- [SOURCE DATA]:
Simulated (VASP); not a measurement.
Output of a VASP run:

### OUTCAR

- [REQUIREMENT]: Return exactly, please, the lines of the material from the first one down to and including the line where "Output of a" appears.

- [ANSWER BOX]:
Simulated (VASP); not a measurement.
Output of a VASP run:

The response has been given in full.